Activity
In the listing below, the line containing "Limits of the" marks the end; copy exactly every line from the first through that one.

*** Begin section ***
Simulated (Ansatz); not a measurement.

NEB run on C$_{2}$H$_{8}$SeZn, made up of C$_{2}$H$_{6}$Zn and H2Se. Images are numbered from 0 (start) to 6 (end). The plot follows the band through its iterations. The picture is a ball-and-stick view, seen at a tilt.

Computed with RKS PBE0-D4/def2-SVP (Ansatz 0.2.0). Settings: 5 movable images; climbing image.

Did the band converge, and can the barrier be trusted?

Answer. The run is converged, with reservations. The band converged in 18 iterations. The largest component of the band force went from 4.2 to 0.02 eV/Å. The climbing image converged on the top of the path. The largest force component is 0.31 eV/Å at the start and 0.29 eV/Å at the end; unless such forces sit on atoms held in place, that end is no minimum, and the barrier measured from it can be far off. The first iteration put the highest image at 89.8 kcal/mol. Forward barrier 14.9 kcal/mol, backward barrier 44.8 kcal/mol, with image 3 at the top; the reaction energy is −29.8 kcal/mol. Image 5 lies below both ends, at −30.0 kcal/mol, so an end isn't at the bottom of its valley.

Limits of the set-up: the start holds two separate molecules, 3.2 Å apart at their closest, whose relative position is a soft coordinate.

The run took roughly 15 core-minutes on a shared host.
*** End section ***

Exercise output
Simulated (Ansatz); not a measurement.

NEB run on C$_{2}$H$_{8}$SeZn, made up of C$_{2}$H$_{6}$Zn and H2Se. Images are numbered from 0 (start) to 6 (end). The plot follows the band through its iterations. The picture is a ball-and-stick view, seen at a tilt.

Computed with RKS PBE0-D4/def2-SVP (Ansatz 0.2.0). Settings: 5 movable images; climbing image.

Did the band converge, and can the barrier be trusted?

Answer. The run is converged, with reservations. The band converged in 18 iterations. The largest component of the band force went from 4.2 to 0.02 eV/Å. The climbing image converged on the top of the path. The largest force component is 0.31 eV/Å at the start and 0.29 eV/Å at the end; unless such forces sit on atoms held in place, that end is no minimum, and the barrier measured from it can be far off. The first iteration put the highest image at 89.8 kcal/mol. Forward barrier 14.9 kcal/mol, backward barrier 44.8 kcal/mol, with image 3 at the top; the reaction energy is −29.8 kcal/mol. Image 5 lies below both ends, at −30.0 kcal/mol, so an end isn't at the bottom of its valley.

Limits of the set-up: the start holds two separate molecules, 3.2 Å apart at their closest, whose relative position is a soft coordinate.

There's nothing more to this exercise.